━━━━━ Dataset content
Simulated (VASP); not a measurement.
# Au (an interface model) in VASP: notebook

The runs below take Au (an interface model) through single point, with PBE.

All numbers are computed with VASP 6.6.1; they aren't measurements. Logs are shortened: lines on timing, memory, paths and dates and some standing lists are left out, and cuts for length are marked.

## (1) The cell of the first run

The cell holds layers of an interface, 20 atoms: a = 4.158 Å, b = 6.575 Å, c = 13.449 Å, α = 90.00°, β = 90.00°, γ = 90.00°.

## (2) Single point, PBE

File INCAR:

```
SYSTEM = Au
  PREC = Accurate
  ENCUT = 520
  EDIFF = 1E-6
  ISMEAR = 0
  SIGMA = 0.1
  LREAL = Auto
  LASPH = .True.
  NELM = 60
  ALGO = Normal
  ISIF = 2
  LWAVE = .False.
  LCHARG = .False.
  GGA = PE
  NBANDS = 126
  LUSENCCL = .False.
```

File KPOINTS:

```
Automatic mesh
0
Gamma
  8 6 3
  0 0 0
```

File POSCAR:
━━━━━━━━━━

> Work instruction
Using only the listing above, restate exactly the lines from the line containing "All numbers are" through the line containing "## (1) The cell of the first run", both included.

> Exercise answer
All numbers are computed with VASP 6.6.1; they aren't measurements. Logs are shortened: lines on timing, memory, paths and dates and some standing lists are left out, and cuts for length are marked.

## (1) The cell of the first run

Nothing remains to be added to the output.